Work instruction >> Top to bottom, give the entries again exactly as written.

Dataset excerpts >>
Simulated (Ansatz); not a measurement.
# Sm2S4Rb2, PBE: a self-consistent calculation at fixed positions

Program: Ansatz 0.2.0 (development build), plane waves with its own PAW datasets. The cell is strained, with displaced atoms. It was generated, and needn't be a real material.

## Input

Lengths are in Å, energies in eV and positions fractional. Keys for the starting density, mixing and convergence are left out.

Task answer >>
Simulated (Ansatz); not a measurement.
# Sm2S4Rb2, PBE: a self-consistent calculation at fixed positions

Program: Ansatz 0.2.0 (development build), plane waves with its own PAW datasets. The cell is strained, with displaced atoms. It was generated, and needn't be a real material.

## Input

Lengths are in Å, energies in eV and positions fractional. Keys for the starting density, mixing and convergence are left out.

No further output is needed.